START Data shown

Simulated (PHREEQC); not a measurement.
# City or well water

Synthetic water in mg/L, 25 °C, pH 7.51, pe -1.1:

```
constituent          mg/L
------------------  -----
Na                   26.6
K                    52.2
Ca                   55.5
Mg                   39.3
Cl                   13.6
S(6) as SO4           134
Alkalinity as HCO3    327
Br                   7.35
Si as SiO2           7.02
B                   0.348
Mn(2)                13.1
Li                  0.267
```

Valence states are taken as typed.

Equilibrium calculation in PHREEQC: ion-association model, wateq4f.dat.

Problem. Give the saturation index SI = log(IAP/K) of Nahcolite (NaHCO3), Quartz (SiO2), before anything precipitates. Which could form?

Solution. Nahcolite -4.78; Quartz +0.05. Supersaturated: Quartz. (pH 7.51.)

END Data shown

Assigned task –
In the listing above, find the line containing "Synthetic water in" and the line containing "Problem. Give the", then retype both and every line between them exactly, with nothing else.

Answer section –
Synthetic water in mg/L, 25 °C, pH 7.51, pe -1.1:

```
constituent          mg/L
------------------  -----
Na                   26.6
K                    52.2
Ca                   55.5
Mg                   39.3
Cl                   13.6
S(6) as SO4           134
Alkalinity as HCO3    327
Br                   7.35
Si as SiO2           7.02
B                   0.348
Mn(2)                13.1
Li                  0.267
```

Valence states are taken as typed.

Equilibrium calculation in PHREEQC: ion-association model, wateq4f.dat.

Problem. Give the saturation index SI = log(IAP/K) of Nahcolite (NaHCO3), Quartz (SiO2), before anything precipitates. Which could form?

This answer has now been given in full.